## EXERCISE
Could you copy the lines below exactly, leaving none out?

[DATA FOR ANALYSIS]
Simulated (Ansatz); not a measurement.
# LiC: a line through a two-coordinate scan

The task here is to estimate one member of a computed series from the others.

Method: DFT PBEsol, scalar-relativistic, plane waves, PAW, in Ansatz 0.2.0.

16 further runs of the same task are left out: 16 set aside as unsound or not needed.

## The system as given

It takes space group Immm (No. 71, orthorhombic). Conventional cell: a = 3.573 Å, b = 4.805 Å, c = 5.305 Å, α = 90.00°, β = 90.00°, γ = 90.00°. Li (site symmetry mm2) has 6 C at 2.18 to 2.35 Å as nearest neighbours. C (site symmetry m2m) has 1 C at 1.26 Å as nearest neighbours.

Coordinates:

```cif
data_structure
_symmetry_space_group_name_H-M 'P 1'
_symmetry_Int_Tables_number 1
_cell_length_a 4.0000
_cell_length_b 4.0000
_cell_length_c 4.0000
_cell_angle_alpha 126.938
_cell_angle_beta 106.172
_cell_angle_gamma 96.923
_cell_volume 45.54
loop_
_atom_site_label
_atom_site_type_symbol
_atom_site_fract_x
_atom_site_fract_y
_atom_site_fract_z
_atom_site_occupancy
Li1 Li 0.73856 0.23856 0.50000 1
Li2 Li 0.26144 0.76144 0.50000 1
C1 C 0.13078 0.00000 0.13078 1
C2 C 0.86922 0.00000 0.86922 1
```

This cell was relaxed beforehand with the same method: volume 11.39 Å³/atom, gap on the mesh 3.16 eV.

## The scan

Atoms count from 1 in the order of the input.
[/DATA FOR ANALYSIS]

## TASK OUTPUT
Simulated (Ansatz); not a measurement.
# LiC: a line through a two-coordinate scan

The task here is to estimate one member of a computed series from the others.

Method: DFT PBEsol, scalar-relativistic, plane waves, PAW, in Ansatz 0.2.0.

16 further runs of the same task are left out: 16 set aside as unsound or not needed.

## The system as given

It takes space group Immm (No. 71, orthorhombic). Conventional cell: a = 3.573 Å, b = 4.805 Å, c = 5.305 Å, α = 90.00°, β = 90.00°, γ = 90.00°. Li (site symmetry mm2) has 6 C at 2.18 to 2.35 Å as nearest neighbours. C (site symmetry m2m) has 1 C at 1.26 Å as nearest neighbours.

Coordinates:

```cif
data_structure
_symmetry_space_group_name_H-M 'P 1'
_symmetry_Int_Tables_number 1
_cell_length_a 4.0000
_cell_length_b 4.0000
_cell_length_c 4.0000
_cell_angle_alpha 126.938
_cell_angle_beta 106.172
_cell_angle_gamma 96.923
_cell_volume 45.54
loop_
_atom_site_label
_atom_site_type_symbol
_atom_site_fract_x
_atom_site_fract_y
_atom_site_fract_z
_atom_site_occupancy
Li1 Li 0.73856 0.23856 0.50000 1
Li2 Li 0.26144 0.76144 0.50000 1
C1 C 0.13078 0.00000 0.13078 1
C2 C 0.86922 0.00000 0.86922 1
```

This cell was relaxed beforehand with the same method: volume 11.39 Å³/atom, gap on the mesh 3.16 eV.

## The scan

Atoms count from 1 in the order of the input.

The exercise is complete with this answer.